Listed records section start
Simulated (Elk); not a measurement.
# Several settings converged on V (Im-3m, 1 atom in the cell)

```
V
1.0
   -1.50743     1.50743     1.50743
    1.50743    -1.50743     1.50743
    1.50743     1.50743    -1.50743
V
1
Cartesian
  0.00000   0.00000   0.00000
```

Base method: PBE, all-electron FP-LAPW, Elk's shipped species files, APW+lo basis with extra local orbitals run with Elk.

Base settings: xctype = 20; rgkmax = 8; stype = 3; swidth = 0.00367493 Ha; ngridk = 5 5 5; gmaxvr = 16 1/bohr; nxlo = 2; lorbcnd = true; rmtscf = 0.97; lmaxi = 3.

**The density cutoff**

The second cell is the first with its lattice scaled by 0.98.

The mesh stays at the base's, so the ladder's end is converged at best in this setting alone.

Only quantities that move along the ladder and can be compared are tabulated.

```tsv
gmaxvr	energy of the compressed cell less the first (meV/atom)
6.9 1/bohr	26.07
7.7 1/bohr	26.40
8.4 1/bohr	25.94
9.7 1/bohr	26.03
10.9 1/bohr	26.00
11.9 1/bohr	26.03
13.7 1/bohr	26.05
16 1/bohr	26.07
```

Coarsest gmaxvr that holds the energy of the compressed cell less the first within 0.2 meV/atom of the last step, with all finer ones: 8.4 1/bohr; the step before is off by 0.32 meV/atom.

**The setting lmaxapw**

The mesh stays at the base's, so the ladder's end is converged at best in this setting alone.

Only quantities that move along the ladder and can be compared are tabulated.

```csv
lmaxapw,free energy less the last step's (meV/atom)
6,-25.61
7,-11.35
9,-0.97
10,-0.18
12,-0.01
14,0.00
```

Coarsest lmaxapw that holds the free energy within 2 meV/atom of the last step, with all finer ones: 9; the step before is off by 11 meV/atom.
Listed records section end

* _Work instruction_: Retype each record exactly, leaving nothing out.

* _Written reply_:
Simulated (Elk); not a measurement.
# Several settings converged on V (Im-3m, 1 atom in the cell)

```
V
1.0
   -1.50743     1.50743     1.50743
    1.50743    -1.50743     1.50743
    1.50743     1.50743    -1.50743
V
1
Cartesian
  0.00000   0.00000   0.00000
```

Base method: PBE, all-electron FP-LAPW, Elk's shipped species files, APW+lo basis with extra local orbitals run with Elk.

Base settings: xctype = 20; rgkmax = 8; stype = 3; swidth = 0.00367493 Ha; ngridk = 5 5 5; gmaxvr = 16 1/bohr; nxlo = 2; lorbcnd = true; rmtscf = 0.97; lmaxi = 3.

**The density cutoff**

The second cell is the first with its lattice scaled by 0.98.

The mesh stays at the base's, so the ladder's end is converged at best in this setting alone.

Only quantities that move along the ladder and can be compared are tabulated.

```tsv
gmaxvr	energy of the compressed cell less the first (meV/atom)
6.9 1/bohr	26.07
7.7 1/bohr	26.40
8.4 1/bohr	25.94
9.7 1/bohr	26.03
10.9 1/bohr	26.00
11.9 1/bohr	26.03
13.7 1/bohr	26.05
16 1/bohr	26.07
```

Coarsest gmaxvr that holds the energy of the compressed cell less the first within 0.2 meV/atom of the last step, with all finer ones: 8.4 1/bohr; the step before is off by 0.32 meV/atom.

**The setting lmaxapw**

The mesh stays at the base's, so the ladder's end is converged at best in this setting alone.

Only quantities that move along the ladder and can be compared are tabulated.

```csv
lmaxapw,free energy less the last step's (meV/atom)
6,-25.61
7,-11.35
9,-0.97
10,-0.18
12,-0.01
14,0.00
```

Coarsest lmaxapw that holds the free energy within 2 meV/atom of the last step, with all finer ones: 9; the step before is off by 11 meV/atom.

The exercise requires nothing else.